## WORK ORDER
Return each line of the material below exactly. Begin at the first and end on the line with "# Cross-check of".

== ENTRIES SHOWN ==

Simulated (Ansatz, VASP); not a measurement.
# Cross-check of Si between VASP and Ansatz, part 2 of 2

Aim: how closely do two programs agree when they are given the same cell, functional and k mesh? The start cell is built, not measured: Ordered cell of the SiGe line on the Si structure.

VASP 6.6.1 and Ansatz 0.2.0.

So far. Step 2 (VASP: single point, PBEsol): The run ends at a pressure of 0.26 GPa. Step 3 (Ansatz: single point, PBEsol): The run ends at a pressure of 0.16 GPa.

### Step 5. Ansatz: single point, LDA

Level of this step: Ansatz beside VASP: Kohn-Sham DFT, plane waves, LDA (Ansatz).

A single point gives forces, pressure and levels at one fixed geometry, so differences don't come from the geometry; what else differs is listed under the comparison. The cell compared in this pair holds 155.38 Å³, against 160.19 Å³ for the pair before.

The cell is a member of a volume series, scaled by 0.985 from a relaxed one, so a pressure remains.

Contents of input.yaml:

===

## EXERCISE SOLUTION
Simulated (Ansatz, VASP); not a measurement.
# Cross-check of Si between VASP and Ansatz, part 2 of 2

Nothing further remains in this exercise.